- TASK ITEM -
Word for word, set down every line of the entries below from the line with "Shifted meshes do" to the line with "0.000 | 1.390 | – |", including both, and no other line.

- LISTED RECORDS -
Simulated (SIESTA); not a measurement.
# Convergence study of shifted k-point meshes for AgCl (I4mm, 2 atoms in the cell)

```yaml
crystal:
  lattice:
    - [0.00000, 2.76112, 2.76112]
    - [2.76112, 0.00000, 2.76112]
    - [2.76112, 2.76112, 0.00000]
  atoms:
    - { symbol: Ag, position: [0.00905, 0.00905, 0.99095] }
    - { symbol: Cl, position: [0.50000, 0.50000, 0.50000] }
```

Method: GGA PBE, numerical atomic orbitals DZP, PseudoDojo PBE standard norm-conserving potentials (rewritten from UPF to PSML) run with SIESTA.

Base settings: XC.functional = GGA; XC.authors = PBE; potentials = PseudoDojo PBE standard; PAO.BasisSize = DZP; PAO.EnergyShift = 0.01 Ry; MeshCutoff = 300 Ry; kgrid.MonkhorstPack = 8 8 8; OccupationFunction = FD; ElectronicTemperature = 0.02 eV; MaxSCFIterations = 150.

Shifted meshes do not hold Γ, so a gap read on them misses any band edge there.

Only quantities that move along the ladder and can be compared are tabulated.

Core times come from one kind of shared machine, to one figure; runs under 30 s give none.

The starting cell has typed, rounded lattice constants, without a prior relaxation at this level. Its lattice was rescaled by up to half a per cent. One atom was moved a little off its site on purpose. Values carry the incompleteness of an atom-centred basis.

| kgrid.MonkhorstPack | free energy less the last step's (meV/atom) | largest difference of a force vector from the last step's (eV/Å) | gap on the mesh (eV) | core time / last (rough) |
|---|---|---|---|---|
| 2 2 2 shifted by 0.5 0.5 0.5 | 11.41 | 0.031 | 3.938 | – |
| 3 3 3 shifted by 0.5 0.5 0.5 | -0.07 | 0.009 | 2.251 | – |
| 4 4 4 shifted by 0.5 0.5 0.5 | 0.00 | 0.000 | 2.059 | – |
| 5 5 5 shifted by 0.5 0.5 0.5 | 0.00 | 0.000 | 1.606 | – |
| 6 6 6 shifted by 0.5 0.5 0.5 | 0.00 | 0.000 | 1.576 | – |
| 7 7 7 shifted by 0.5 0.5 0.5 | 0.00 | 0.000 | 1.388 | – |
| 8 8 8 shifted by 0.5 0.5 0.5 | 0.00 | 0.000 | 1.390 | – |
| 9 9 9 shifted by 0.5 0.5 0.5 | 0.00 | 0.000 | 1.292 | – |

- PROBLEM SOLUTION -
Shifted meshes do not hold Γ, so a gap read on them misses any band edge there.

Only quantities that move along the ladder and can be compared are tabulated.

Core times come from one kind of shared machine, to one figure; runs under 30 s give none.

The starting cell has typed, rounded lattice constants, without a prior relaxation at this level. Its lattice was rescaled by up to half a per cent. One atom was moved a little off its site on purpose. Values carry the incompleteness of an atom-centred basis.

| kgrid.MonkhorstPack | free energy less the last step's (meV/atom) | largest difference of a force vector from the last step's (eV/Å) | gap on the mesh (eV) | core time / last (rough) |
|---|---|---|---|---|
| 2 2 2 shifted by 0.5 0.5 0.5 | 11.41 | 0.031 | 3.938 | – |
| 3 3 3 shifted by 0.5 0.5 0.5 | -0.07 | 0.009 | 2.251 | – |
| 4 4 4 shifted by 0.5 0.5 0.5 | 0.00 | 0.000 | 2.059 | – |
| 5 5 5 shifted by 0.5 0.5 0.5 | 0.00 | 0.000 | 1.606 | – |
| 6 6 6 shifted by 0.5 0.5 0.5 | 0.00 | 0.000 | 1.576 | – |
| 7 7 7 shifted by 0.5 0.5 0.5 | 0.00 | 0.000 | 1.388 | – |
| 8 8 8 shifted by 0.5 0.5 0.5 | 0.00 | 0.000 | 1.390 | – |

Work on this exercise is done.